## Given records:
######

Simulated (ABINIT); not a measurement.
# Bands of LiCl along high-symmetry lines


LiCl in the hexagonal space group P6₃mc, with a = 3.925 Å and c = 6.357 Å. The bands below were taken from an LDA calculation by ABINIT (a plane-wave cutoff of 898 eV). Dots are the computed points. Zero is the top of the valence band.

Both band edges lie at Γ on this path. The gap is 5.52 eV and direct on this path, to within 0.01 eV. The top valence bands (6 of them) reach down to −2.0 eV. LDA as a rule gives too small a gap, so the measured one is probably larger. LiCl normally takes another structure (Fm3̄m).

######

## Required action:
Nothing in the entries should be skipped. Output them all exactly.

## Problem solution:
Simulated (ABINIT); not a measurement.
# Bands of LiCl along high-symmetry lines


LiCl in the hexagonal space group P6₃mc, with a = 3.925 Å and c = 6.357 Å. The bands below were taken from an LDA calculation by ABINIT (a plane-wave cutoff of 898 eV). Dots are the computed points. Zero is the top of the valence band.

Both band edges lie at Γ on this path. The gap is 5.52 eV and direct on this path, to within 0.01 eV. The top valence bands (6 of them) reach down to −2.0 eV. LDA as a rule gives too small a gap, so the measured one is probably larger. LiCl normally takes another structure (Fm3̄m).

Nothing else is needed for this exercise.